Provided data

BEGIN

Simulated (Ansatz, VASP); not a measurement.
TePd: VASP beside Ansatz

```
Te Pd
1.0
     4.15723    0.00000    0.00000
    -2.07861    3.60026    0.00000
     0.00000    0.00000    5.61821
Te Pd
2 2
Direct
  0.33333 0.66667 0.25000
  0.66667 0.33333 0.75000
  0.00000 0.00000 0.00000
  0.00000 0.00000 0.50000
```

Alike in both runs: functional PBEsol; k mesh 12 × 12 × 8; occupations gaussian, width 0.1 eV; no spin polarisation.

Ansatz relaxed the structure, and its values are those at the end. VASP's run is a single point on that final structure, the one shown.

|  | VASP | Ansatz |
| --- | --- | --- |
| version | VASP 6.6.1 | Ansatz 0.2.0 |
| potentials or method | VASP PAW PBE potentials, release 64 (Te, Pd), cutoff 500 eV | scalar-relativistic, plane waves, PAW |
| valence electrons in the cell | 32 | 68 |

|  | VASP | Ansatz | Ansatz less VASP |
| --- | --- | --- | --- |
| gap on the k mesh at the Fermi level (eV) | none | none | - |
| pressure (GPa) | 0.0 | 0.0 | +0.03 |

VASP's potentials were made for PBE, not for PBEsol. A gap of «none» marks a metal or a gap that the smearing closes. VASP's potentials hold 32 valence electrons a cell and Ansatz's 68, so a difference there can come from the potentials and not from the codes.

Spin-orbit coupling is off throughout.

END

Activity
Exactly as written, please reproduce the lines from the first line of the data to the line containing "0.0 | +0.03 |", inclusive, and nothing else.

Answer space
Simulated (Ansatz, VASP); not a measurement.
TePd: VASP beside Ansatz

```
Te Pd
1.0
     4.15723    0.00000    0.00000
    -2.07861    3.60026    0.00000
     0.00000    0.00000    5.61821
Te Pd
2 2
Direct
  0.33333 0.66667 0.25000
  0.66667 0.33333 0.75000
  0.00000 0.00000 0.00000
  0.00000 0.00000 0.50000
```

Alike in both runs: functional PBEsol; k mesh 12 × 12 × 8; occupations gaussian, width 0.1 eV; no spin polarisation.

Ansatz relaxed the structure, and its values are those at the end. VASP's run is a single point on that final structure, the one shown.

|  | VASP | Ansatz |
| --- | --- | --- |
| version | VASP 6.6.1 | Ansatz 0.2.0 |
| potentials or method | VASP PAW PBE potentials, release 64 (Te, Pd), cutoff 500 eV | scalar-relativistic, plane waves, PAW |
| valence electrons in the cell | 32 | 68 |

|  | VASP | Ansatz | Ansatz less VASP |
| --- | --- | --- | --- |
| gap on the k mesh at the Fermi level (eV) | none | none | - |
| pressure (GPa) | 0.0 | 0.0 | +0.03 |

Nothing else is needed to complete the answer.